### Assigned task
Return, word for word, the lines of the listing below from the one with "-1 | 3.822 | 0.00 | 11.8 |" through the one with "0.00 | 1.49 |", and no other lines.

────────────────────────────────────────
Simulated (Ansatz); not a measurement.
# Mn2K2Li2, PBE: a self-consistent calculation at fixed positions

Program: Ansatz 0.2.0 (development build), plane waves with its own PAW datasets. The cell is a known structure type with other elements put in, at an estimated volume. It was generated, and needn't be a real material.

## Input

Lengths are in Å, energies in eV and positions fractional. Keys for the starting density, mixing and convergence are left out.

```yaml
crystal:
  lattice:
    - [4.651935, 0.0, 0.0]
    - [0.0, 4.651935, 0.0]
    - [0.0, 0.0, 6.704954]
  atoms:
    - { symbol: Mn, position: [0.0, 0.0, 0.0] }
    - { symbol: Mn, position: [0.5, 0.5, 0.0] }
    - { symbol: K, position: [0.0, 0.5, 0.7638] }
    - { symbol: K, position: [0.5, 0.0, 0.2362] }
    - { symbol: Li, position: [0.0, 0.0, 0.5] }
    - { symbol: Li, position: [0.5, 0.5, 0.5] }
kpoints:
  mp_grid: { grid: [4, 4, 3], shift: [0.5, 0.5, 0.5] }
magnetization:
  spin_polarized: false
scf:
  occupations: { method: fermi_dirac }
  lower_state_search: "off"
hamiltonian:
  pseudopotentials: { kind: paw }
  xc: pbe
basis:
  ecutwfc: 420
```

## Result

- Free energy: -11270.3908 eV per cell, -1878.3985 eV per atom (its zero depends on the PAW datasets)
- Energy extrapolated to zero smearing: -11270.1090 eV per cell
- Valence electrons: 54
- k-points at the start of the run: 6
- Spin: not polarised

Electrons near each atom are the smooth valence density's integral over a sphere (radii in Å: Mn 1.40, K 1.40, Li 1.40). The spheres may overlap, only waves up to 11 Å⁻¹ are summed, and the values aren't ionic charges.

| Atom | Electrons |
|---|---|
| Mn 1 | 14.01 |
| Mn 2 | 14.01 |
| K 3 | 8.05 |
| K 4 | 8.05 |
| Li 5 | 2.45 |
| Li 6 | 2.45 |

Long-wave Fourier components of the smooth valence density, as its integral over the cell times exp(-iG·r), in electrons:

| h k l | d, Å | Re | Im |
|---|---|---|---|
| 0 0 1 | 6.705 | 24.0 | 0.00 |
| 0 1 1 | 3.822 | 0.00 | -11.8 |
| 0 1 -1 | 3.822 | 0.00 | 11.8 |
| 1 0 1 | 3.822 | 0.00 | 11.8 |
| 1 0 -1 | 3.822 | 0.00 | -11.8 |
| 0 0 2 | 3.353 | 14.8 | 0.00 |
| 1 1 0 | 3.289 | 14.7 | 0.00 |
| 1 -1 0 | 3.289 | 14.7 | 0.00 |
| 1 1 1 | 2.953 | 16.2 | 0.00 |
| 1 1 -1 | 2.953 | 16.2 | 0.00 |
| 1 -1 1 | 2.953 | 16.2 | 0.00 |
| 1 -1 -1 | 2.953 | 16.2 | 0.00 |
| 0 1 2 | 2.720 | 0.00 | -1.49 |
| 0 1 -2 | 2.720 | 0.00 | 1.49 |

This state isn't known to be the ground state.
────────────────────────────────────────

### Answer section
| 0 1 -1 | 3.822 | 0.00 | 11.8 |
| 1 0 1 | 3.822 | 0.00 | 11.8 |
| 1 0 -1 | 3.822 | 0.00 | -11.8 |
| 0 0 2 | 3.353 | 14.8 | 0.00 |
| 1 1 0 | 3.289 | 14.7 | 0.00 |
| 1 -1 0 | 3.289 | 14.7 | 0.00 |
| 1 1 1 | 2.953 | 16.2 | 0.00 |
| 1 1 -1 | 2.953 | 16.2 | 0.00 |
| 1 -1 1 | 2.953 | 16.2 | 0.00 |
| 1 -1 -1 | 2.953 | 16.2 | 0.00 |
| 0 1 2 | 2.720 | 0.00 | -1.49 |
| 0 1 -2 | 2.720 | 0.00 | 1.49 |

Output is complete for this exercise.